■ **WORK ITEM**: Taking the entries below from the top, restate each line exactly and end with the line containing "Theory: Ansatz 0.2.0, DFT".

■ **DATASET RECORDS**:
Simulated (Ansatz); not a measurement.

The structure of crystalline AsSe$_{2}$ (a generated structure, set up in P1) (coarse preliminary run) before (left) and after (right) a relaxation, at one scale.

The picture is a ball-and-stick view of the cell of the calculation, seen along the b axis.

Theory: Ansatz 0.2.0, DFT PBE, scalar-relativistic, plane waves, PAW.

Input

■ **ANSWER SECTION**:
Simulated (Ansatz); not a measurement.

The structure of crystalline AsSe$_{2}$ (a generated structure, set up in P1) (coarse preliminary run) before (left) and after (right) a relaxation, at one scale.

The picture is a ball-and-stick view of the cell of the calculation, seen along the b axis.

Theory: Ansatz 0.2.0, DFT PBE, scalar-relativistic, plane waves, PAW.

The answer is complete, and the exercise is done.